Required action
Using the listing below, set down exactly the lines starting at the line that contains "Check P = −dE/dV" and ending at the line that contains "The two differ", both included, and no others.

Records provided
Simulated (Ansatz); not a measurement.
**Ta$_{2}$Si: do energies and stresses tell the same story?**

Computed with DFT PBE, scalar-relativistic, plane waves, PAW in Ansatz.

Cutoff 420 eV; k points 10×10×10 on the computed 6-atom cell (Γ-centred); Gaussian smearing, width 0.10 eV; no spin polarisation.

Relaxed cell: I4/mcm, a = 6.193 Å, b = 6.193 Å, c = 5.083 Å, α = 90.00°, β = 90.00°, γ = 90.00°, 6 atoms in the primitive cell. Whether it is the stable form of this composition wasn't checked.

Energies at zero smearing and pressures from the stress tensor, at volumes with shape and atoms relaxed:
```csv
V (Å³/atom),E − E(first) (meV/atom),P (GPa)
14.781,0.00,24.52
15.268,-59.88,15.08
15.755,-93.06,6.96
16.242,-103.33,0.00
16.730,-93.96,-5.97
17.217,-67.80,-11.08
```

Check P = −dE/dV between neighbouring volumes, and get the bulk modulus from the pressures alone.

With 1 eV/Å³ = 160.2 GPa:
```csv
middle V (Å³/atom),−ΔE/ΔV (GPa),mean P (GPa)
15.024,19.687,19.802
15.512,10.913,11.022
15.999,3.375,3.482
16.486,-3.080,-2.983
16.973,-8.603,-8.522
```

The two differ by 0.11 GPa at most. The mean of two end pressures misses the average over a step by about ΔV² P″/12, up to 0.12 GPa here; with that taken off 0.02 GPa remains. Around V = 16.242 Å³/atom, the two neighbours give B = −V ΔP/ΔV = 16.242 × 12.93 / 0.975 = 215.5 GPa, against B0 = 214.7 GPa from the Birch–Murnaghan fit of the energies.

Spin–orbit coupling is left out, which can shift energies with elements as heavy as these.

Expected answer
Check P = −dE/dV between neighbouring volumes, and get the bulk modulus from the pressures alone.

With 1 eV/Å³ = 160.2 GPa:
```csv
middle V (Å³/atom),−ΔE/ΔV (GPa),mean P (GPa)
15.024,19.687,19.802
15.512,10.913,11.022
15.999,3.375,3.482
16.486,-3.080,-2.983
16.973,-8.603,-8.522
```

The two differ by 0.11 GPa at most. The mean of two end pressures misses the average over a step by about ΔV² P″/12, up to 0.12 GPa here; with that taken off 0.02 GPa remains. Around V = 16.242 Å³/atom, the two neighbours give B = −V ΔP/ΔV = 16.242 × 12.93 / 0.975 = 215.5 GPa, against B0 = 214.7 GPa from the Birch–Murnaghan fit of the energies.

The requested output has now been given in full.